*** Opening of Data excerpts ***
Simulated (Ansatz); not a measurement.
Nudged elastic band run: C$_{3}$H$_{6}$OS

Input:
*** Close of Data excerpts ***

> [Required action]:
Write out each line exactly, as it is shown above.

> [Exercise result]:
Simulated (Ansatz); not a measurement.
Nudged elastic band run: C$_{3}$H$_{6}$OS

Input:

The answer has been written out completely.